> [Provided records]
►

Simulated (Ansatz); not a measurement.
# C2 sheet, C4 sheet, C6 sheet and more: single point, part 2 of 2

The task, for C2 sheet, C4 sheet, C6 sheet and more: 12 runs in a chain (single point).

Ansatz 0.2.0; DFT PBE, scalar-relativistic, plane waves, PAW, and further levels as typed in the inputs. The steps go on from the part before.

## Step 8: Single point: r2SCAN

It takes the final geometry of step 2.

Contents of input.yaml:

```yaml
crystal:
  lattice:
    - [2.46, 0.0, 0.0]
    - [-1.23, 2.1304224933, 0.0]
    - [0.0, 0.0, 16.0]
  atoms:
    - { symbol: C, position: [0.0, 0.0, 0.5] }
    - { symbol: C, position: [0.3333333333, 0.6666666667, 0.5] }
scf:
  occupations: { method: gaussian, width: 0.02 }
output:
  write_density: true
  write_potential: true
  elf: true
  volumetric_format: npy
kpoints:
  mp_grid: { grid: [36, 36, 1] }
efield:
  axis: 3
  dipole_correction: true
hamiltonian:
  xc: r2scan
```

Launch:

◄

> [Requirement] Go through the entries above and write each one out exactly.

> [Written response]
Simulated (Ansatz); not a measurement.
# C2 sheet, C4 sheet, C6 sheet and more: single point, part 2 of 2

The task, for C2 sheet, C4 sheet, C6 sheet and more: 12 runs in a chain (single point).

Ansatz 0.2.0; DFT PBE, scalar-relativistic, plane waves, PAW, and further levels as typed in the inputs. The steps go on from the part before.

## Step 8: Single point: r2SCAN

It takes the final geometry of step 2.

Contents of input.yaml:

```yaml
crystal:
  lattice:
    - [2.46, 0.0, 0.0]
    - [-1.23, 2.1304224933, 0.0]
    - [0.0, 0.0, 16.0]
  atoms:
    - { symbol: C, position: [0.0, 0.0, 0.5] }
    - { symbol: C, position: [0.3333333333, 0.6666666667, 0.5] }
scf:
  occupations: { method: gaussian, width: 0.02 }
output:
  write_density: true
  write_potential: true
  elf: true
  volumetric_format: npy
kpoints:
  mp_grid: { grid: [36, 36, 1] }
efield:
  axis: 3
  dipole_correction: true
hamiltonian:
  xc: r2scan
```

Launch:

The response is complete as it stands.